There is one span to output from the data below: the lines starting at the line with "GPAW 26.7.0; GPAW" and ending at the line with "Mixing changes the". Output it exactly, ends included, nothing more.

BEGIN Data extract

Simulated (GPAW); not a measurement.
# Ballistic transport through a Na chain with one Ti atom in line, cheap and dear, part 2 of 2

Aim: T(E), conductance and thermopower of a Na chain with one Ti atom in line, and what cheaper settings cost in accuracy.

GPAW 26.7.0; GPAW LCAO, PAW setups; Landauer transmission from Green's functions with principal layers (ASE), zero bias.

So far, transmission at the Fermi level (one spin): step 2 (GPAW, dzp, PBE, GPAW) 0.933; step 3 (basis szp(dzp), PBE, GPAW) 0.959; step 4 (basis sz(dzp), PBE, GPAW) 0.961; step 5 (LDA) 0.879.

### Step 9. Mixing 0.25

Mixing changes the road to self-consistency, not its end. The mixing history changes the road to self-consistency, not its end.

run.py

END Data extract

__Solution__:
GPAW 26.7.0; GPAW LCAO, PAW setups; Landauer transmission from Green's functions with principal layers (ASE), zero bias.

So far, transmission at the Fermi level (one spin): step 2 (GPAW, dzp, PBE, GPAW) 0.933; step 3 (basis szp(dzp), PBE, GPAW) 0.959; step 4 (basis sz(dzp), PBE, GPAW) 0.961; step 5 (LDA) 0.879.

### Step 9. Mixing 0.25

Mixing changes the road to self-consistency, not its end. The mixing history changes the road to self-consistency, not its end.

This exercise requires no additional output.